Start of Provided material

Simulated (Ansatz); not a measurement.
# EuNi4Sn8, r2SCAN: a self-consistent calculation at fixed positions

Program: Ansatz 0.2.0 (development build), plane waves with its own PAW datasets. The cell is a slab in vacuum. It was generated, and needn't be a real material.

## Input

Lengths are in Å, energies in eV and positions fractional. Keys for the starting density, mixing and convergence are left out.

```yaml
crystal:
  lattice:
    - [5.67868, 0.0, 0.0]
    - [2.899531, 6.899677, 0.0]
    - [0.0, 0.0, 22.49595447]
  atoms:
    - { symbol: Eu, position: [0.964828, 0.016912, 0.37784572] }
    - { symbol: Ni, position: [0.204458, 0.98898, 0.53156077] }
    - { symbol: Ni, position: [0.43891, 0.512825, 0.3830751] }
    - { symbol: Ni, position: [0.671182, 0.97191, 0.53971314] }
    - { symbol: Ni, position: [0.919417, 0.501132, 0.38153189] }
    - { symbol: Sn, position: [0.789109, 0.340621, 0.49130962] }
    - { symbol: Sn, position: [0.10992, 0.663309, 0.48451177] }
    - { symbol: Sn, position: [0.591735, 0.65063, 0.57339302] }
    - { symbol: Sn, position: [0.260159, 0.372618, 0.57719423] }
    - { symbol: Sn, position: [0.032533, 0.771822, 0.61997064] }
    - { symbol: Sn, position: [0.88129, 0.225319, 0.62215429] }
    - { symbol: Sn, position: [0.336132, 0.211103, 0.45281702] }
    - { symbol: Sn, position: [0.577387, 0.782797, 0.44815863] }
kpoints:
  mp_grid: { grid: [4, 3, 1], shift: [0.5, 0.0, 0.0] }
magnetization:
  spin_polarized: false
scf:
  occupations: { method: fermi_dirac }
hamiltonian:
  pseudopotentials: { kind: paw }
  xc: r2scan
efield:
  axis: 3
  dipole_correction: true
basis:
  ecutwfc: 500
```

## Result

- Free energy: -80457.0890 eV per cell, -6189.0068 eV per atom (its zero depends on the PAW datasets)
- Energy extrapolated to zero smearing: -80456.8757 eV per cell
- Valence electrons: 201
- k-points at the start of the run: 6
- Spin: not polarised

End of Provided material

:: Work task ::
Reproduce exactly the lines that run from the start of the records to the line with "- k-points at the start of the run: 6", both included.

:: Answer box ::
Simulated (Ansatz); not a measurement.
# EuNi4Sn8, r2SCAN: a self-consistent calculation at fixed positions

Program: Ansatz 0.2.0 (development build), plane waves with its own PAW datasets. The cell is a slab in vacuum. It was generated, and needn't be a real material.

## Input

Lengths are in Å, energies in eV and positions fractional. Keys for the starting density, mixing and convergence are left out.

```yaml
crystal:
  lattice:
    - [5.67868, 0.0, 0.0]
    - [2.899531, 6.899677, 0.0]
    - [0.0, 0.0, 22.49595447]
  atoms:
    - { symbol: Eu, position: [0.964828, 0.016912, 0.37784572] }
    - { symbol: Ni, position: [0.204458, 0.98898, 0.53156077] }
    - { symbol: Ni, position: [0.43891, 0.512825, 0.3830751] }
    - { symbol: Ni, position: [0.671182, 0.97191, 0.53971314] }
    - { symbol: Ni, position: [0.919417, 0.501132, 0.38153189] }
    - { symbol: Sn, position: [0.789109, 0.340621, 0.49130962] }
    - { symbol: Sn, position: [0.10992, 0.663309, 0.48451177] }
    - { symbol: Sn, position: [0.591735, 0.65063, 0.57339302] }
    - { symbol: Sn, position: [0.260159, 0.372618, 0.57719423] }
    - { symbol: Sn, position: [0.032533, 0.771822, 0.61997064] }
    - { symbol: Sn, position: [0.88129, 0.225319, 0.62215429] }
    - { symbol: Sn, position: [0.336132, 0.211103, 0.45281702] }
    - { symbol: Sn, position: [0.577387, 0.782797, 0.44815863] }
kpoints:
  mp_grid: { grid: [4, 3, 1], shift: [0.5, 0.0, 0.0] }
magnetization:
  spin_polarized: false
scf:
  occupations: { method: fermi_dirac }
hamiltonian:
  pseudopotentials: { kind: paw }
  xc: r2scan
efield:
  axis: 3
  dipole_correction: true
basis:
  ecutwfc: 500
```

## Result

- Free energy: -80457.0890 eV per cell, -6189.0068 eV per atom (its zero depends on the PAW datasets)
- Energy extrapolated to zero smearing: -80456.8757 eV per cell
- Valence electrons: 201
- k-points at the start of the run: 6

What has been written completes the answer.